================

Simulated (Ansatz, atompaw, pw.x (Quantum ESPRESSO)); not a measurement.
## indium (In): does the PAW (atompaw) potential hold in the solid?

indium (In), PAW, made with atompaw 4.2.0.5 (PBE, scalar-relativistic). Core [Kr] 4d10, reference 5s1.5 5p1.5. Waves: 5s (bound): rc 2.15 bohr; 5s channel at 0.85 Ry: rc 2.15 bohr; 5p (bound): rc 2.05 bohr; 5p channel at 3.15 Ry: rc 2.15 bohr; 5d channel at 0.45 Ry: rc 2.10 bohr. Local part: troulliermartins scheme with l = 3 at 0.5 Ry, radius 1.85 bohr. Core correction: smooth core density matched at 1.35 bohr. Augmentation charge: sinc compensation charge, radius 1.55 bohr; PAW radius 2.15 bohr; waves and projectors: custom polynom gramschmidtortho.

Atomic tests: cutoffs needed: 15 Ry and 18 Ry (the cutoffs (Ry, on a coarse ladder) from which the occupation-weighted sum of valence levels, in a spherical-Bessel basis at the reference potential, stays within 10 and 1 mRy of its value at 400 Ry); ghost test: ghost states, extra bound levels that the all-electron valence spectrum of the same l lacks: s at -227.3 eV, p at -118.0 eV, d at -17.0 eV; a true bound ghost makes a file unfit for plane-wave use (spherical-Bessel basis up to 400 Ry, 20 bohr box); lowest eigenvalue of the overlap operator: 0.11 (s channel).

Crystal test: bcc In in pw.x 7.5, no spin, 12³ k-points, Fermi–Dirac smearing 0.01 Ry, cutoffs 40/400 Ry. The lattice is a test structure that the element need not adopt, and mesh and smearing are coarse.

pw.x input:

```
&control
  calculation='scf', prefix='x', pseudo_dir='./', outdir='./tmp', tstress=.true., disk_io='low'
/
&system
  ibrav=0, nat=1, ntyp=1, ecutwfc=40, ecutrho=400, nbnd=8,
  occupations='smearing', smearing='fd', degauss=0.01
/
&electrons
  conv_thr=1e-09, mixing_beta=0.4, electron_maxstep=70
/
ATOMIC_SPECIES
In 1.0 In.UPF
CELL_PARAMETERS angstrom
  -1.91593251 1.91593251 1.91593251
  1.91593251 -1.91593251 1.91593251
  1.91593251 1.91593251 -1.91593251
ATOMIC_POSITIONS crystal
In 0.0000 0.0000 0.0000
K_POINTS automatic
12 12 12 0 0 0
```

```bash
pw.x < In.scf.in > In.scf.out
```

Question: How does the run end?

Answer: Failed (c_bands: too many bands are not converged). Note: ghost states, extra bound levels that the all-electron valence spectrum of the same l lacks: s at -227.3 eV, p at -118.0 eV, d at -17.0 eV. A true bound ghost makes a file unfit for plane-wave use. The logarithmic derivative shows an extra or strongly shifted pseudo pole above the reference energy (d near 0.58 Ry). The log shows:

================

WORK ITEM:
Please set down again, word for word, only the lines from the start of the entries through the line with "indium (In), PAW, made", both ends included.

EXERCISE OUTPUT:
Simulated (Ansatz, atompaw, pw.x (Quantum ESPRESSO)); not a measurement.
## indium (In): does the PAW (atompaw) potential hold in the solid?

indium (In), PAW, made with atompaw 4.2.0.5 (PBE, scalar-relativistic). Core [Kr] 4d10, reference 5s1.5 5p1.5. Waves: 5s (bound): rc 2.15 bohr; 5s channel at 0.85 Ry: rc 2.15 bohr; 5p (bound): rc 2.05 bohr; 5p channel at 3.15 Ry: rc 2.15 bohr; 5d channel at 0.45 Ry: rc 2.10 bohr. Local part: troulliermartins scheme with l = 3 at 0.5 Ry, radius 1.85 bohr. Core correction: smooth core density matched at 1.35 bohr. Augmentation charge: sinc compensation charge, radius 1.55 bohr; PAW radius 2.15 bohr; waves and projectors: custom polynom gramschmidtortho.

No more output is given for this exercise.